> Work item: Return the whole listing, keeping every character the same.

> Raw data:
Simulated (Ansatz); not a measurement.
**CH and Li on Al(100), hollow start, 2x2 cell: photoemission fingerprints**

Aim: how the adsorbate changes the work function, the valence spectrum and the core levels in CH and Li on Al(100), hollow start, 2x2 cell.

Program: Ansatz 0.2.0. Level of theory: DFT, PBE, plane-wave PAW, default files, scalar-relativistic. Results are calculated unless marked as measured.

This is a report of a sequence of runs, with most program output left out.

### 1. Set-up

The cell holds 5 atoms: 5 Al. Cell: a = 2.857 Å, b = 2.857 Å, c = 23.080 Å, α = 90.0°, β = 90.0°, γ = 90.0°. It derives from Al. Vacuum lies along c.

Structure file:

> Answer box:
Simulated (Ansatz); not a measurement.
**CH and Li on Al(100), hollow start, 2x2 cell: photoemission fingerprints**

Aim: how the adsorbate changes the work function, the valence spectrum and the core levels in CH and Li on Al(100), hollow start, 2x2 cell.

Program: Ansatz 0.2.0. Level of theory: DFT, PBE, plane-wave PAW, default files, scalar-relativistic. Results are calculated unless marked as measured.

This is a report of a sequence of runs, with most program output left out.

### 1. Set-up

The cell holds 5 atoms: 5 Al. Cell: a = 2.857 Å, b = 2.857 Å, c = 23.080 Å, α = 90.0°, β = 90.0°, γ = 90.0°. It derives from Al. Vacuum lies along c.

Structure file:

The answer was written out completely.